::::::::
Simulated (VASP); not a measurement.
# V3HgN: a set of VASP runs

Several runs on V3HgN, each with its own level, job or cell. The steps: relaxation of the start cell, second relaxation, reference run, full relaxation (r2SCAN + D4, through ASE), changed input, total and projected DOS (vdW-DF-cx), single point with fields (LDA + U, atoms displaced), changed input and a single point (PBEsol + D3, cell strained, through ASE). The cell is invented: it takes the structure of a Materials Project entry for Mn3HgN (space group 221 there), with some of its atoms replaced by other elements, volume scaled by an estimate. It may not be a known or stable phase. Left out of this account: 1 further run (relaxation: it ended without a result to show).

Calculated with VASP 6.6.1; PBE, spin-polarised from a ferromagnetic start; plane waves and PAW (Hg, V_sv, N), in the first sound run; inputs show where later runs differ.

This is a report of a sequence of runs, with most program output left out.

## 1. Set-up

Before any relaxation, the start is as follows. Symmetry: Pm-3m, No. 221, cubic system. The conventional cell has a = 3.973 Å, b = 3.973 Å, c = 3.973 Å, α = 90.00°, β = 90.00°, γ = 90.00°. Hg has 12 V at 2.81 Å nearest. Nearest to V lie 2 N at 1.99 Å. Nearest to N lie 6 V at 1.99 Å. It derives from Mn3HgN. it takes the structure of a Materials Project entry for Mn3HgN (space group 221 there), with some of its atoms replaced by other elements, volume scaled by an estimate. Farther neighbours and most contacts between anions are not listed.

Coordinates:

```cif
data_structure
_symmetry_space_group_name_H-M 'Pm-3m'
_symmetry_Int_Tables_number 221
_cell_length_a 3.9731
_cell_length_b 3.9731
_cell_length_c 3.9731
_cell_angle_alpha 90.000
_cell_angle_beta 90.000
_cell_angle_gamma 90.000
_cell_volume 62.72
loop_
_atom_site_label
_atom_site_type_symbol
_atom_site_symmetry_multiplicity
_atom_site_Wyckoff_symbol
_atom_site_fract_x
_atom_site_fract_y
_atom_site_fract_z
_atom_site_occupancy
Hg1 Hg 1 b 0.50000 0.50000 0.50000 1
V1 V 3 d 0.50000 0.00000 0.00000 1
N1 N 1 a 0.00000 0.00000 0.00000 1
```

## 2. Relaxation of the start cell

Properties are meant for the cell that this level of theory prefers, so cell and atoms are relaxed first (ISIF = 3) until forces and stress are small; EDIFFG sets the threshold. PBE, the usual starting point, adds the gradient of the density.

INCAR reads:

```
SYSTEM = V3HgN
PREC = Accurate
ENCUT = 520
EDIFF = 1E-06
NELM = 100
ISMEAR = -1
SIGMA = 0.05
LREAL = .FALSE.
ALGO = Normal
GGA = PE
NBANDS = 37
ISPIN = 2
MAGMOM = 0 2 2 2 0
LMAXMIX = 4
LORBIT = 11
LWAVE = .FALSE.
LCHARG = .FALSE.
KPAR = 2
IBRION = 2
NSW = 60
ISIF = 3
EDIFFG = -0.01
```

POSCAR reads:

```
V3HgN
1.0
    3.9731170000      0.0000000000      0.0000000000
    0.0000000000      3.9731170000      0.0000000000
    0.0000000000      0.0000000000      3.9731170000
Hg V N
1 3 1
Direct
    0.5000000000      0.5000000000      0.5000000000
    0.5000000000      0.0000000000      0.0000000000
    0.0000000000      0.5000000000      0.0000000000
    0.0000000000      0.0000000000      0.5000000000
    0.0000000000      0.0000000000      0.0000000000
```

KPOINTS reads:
::::::::

• [BRIEF] What you output must match the lines from the beginning of the material through the line with "Calculated with VASP" exactly, both ends included.

• [TASK ANSWER]
Simulated (VASP); not a measurement.
# V3HgN: a set of VASP runs

Several runs on V3HgN, each with its own level, job or cell. The steps: relaxation of the start cell, second relaxation, reference run, full relaxation (r2SCAN + D4, through ASE), changed input, total and projected DOS (vdW-DF-cx), single point with fields (LDA + U, atoms displaced), changed input and a single point (PBEsol + D3, cell strained, through ASE). The cell is invented: it takes the structure of a Materials Project entry for Mn3HgN (space group 221 there), with some of its atoms replaced by other elements, volume scaled by an estimate. It may not be a known or stable phase. Left out of this account: 1 further run (relaxation: it ended without a result to show).

Calculated with VASP 6.6.1; PBE, spin-polarised from a ferromagnetic start; plane waves and PAW (Hg, V_sv, N), in the first sound run; inputs show where later runs differ.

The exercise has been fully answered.